=== Exercise data ===
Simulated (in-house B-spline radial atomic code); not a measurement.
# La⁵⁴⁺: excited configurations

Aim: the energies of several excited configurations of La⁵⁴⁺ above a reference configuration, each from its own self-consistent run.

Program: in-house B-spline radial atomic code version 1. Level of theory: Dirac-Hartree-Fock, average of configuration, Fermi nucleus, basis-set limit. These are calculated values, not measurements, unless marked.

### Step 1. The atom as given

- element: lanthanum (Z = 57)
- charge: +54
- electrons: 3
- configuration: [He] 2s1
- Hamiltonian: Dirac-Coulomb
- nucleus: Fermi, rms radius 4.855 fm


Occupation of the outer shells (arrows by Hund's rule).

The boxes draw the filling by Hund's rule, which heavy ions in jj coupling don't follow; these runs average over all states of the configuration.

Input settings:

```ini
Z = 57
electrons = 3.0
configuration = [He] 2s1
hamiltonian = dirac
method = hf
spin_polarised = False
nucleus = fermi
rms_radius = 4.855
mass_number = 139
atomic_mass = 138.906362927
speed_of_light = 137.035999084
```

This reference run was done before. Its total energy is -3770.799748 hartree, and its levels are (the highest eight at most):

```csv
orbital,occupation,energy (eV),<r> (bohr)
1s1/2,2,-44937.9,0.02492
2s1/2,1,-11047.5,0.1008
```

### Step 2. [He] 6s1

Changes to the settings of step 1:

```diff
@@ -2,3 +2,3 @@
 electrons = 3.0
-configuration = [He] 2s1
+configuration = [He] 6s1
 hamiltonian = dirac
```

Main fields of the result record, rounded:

=== Work item ===
What are the lines, exactly as written above, from the line with "Program: in-house B-spline" to the line with "- element: lanthanum (Z = 57)", both included? Output only those.

=== Exercise response ===
Program: in-house B-spline radial atomic code version 1. Level of theory: Dirac-Hartree-Fock, average of configuration, Fermi nucleus, basis-set limit. These are calculated values, not measurements, unless marked.

### Step 1. The atom as given

- element: lanthanum (Z = 57)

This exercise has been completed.